-- Opening Marker --
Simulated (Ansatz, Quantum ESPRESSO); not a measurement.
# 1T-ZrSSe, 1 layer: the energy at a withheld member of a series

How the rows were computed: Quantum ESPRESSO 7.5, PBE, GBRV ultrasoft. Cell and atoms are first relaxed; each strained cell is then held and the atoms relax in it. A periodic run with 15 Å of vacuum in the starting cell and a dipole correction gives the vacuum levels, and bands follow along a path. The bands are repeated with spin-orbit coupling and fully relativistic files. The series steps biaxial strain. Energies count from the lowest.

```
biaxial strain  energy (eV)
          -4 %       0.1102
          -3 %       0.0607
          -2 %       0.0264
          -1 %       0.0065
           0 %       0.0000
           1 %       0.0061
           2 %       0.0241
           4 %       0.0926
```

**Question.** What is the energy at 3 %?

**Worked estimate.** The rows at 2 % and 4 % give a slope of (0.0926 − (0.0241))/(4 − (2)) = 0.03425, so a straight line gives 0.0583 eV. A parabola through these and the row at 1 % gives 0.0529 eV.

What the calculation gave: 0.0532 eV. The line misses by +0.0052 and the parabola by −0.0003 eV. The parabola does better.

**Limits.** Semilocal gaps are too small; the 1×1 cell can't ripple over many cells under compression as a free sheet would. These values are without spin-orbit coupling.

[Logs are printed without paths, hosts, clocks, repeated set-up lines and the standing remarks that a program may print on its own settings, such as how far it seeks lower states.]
-- Closing Marker --

__ACTION ITEM__: Nothing but the lines from the start of the data through the line holding "# 1T-ZrSSe, 1" should be restated, and each one exactly.

__TASK OUTPUT__:
Simulated (Ansatz, Quantum ESPRESSO); not a measurement.
# 1T-ZrSSe, 1 layer: the energy at a withheld member of a series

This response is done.